_Assigned task_
Please copy exactly the lines from the top of the data through the line containing "The density of", and nothing else.

****************
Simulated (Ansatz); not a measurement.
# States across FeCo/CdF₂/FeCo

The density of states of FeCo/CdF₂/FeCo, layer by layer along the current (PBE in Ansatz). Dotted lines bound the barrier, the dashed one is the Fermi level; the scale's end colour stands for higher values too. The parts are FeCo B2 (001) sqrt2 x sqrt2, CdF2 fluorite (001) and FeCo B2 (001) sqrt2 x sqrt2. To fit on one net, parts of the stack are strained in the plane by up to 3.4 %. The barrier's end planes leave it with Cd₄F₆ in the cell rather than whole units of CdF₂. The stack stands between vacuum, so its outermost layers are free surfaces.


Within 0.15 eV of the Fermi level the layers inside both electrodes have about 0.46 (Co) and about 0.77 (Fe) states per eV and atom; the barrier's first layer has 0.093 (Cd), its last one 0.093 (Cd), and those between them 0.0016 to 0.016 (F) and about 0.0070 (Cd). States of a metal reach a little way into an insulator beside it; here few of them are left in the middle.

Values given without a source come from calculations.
****************

_Expected answer_
Simulated (Ansatz); not a measurement.
# States across FeCo/CdF₂/FeCo

The density of states of FeCo/CdF₂/FeCo, layer by layer along the current (PBE in Ansatz). Dotted lines bound the barrier, the dashed one is the Fermi level; the scale's end colour stands for higher values too. The parts are FeCo B2 (001) sqrt2 x sqrt2, CdF2 fluorite (001) and FeCo B2 (001) sqrt2 x sqrt2. To fit on one net, parts of the stack are strained in the plane by up to 3.4 %. The barrier's end planes leave it with Cd₄F₆ in the cell rather than whole units of CdF₂. The stack stands between vacuum, so its outermost layers are free surfaces.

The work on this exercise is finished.